What you return should be the lines from the first line of the records below through the line holding "Q: What does the map show?", unchanged.

BEGIN Given information

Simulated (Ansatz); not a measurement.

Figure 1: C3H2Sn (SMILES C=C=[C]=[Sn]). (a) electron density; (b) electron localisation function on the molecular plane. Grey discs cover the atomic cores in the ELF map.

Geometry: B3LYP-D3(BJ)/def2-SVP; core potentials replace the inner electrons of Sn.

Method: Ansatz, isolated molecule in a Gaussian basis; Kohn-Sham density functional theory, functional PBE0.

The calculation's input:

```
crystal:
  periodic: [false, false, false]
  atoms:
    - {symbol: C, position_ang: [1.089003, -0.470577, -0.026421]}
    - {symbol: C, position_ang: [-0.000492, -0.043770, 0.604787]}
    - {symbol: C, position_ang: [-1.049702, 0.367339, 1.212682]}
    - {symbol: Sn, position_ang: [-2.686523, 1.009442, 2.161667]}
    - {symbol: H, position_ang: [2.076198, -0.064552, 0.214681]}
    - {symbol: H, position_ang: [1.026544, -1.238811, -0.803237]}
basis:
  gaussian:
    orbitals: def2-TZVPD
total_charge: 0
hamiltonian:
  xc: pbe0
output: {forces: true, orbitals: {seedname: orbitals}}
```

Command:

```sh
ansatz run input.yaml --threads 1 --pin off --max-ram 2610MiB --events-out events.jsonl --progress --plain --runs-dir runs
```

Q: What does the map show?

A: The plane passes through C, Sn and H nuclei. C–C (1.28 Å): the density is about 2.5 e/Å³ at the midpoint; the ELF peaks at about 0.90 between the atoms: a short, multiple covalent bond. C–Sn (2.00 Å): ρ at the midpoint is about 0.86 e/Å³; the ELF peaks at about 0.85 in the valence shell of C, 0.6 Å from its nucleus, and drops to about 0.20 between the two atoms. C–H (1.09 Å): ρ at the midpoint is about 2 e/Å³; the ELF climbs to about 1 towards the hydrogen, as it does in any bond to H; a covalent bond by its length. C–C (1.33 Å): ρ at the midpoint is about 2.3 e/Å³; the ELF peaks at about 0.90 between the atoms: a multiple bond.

END Given information

* _Problem solution_:
Simulated (Ansatz); not a measurement.

Figure 1: C3H2Sn (SMILES C=C=[C]=[Sn]). (a) electron density; (b) electron localisation function on the molecular plane. Grey discs cover the atomic cores in the ELF map.

Geometry: B3LYP-D3(BJ)/def2-SVP; core potentials replace the inner electrons of Sn.

Method: Ansatz, isolated molecule in a Gaussian basis; Kohn-Sham density functional theory, functional PBE0.

The calculation's input:

```
crystal:
  periodic: [false, false, false]
  atoms:
    - {symbol: C, position_ang: [1.089003, -0.470577, -0.026421]}
    - {symbol: C, position_ang: [-0.000492, -0.043770, 0.604787]}
    - {symbol: C, position_ang: [-1.049702, 0.367339, 1.212682]}
    - {symbol: Sn, position_ang: [-2.686523, 1.009442, 2.161667]}
    - {symbol: H, position_ang: [2.076198, -0.064552, 0.214681]}
    - {symbol: H, position_ang: [1.026544, -1.238811, -0.803237]}
basis:
  gaussian:
    orbitals: def2-TZVPD
total_charge: 0
hamiltonian:
  xc: pbe0
output: {forces: true, orbitals: {seedname: orbitals}}
```

Command:

```sh
ansatz run input.yaml --threads 1 --pin off --max-ram 2610MiB --events-out events.jsonl --progress --plain --runs-dir runs
```

Q: What does the map show?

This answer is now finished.